# Input data
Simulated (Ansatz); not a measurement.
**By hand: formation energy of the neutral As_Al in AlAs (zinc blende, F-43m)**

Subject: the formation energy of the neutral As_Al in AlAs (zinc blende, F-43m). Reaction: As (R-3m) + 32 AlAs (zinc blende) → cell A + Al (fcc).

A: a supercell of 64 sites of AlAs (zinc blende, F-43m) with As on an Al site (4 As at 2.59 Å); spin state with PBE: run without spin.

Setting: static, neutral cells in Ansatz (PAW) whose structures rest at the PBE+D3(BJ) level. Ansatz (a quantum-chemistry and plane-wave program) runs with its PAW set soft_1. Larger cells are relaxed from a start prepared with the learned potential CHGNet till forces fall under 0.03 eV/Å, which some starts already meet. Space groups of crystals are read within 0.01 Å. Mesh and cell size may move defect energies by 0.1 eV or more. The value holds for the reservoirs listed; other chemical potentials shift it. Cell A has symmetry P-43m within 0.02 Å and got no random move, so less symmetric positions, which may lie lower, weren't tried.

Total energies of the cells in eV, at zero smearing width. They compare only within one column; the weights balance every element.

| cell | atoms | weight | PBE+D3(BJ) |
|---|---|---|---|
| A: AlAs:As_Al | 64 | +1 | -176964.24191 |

# Work instruction
Output the complete set of records word for word.

# Your response
Simulated (Ansatz); not a measurement.
**By hand: formation energy of the neutral As_Al in AlAs (zinc blende, F-43m)**

Subject: the formation energy of the neutral As_Al in AlAs (zinc blende, F-43m). Reaction: As (R-3m) + 32 AlAs (zinc blende) → cell A + Al (fcc).

A: a supercell of 64 sites of AlAs (zinc blende, F-43m) with As on an Al site (4 As at 2.59 Å); spin state with PBE: run without spin.

Setting: static, neutral cells in Ansatz (PAW) whose structures rest at the PBE+D3(BJ) level. Ansatz (a quantum-chemistry and plane-wave program) runs with its PAW set soft_1. Larger cells are relaxed from a start prepared with the learned potential CHGNet till forces fall under 0.03 eV/Å, which some starts already meet. Space groups of crystals are read within 0.01 Å. Mesh and cell size may move defect energies by 0.1 eV or more. The value holds for the reservoirs listed; other chemical potentials shift it. Cell A has symmetry P-43m within 0.02 Å and got no random move, so less symmetric positions, which may lie lower, weren't tried.

Total energies of the cells in eV, at zero smearing width. They compare only within one column; the weights balance every element.

| cell | atoms | weight | PBE+D3(BJ) |
|---|---|---|---|
| A: AlAs:As_Al | 64 | +1 | -176964.24191 |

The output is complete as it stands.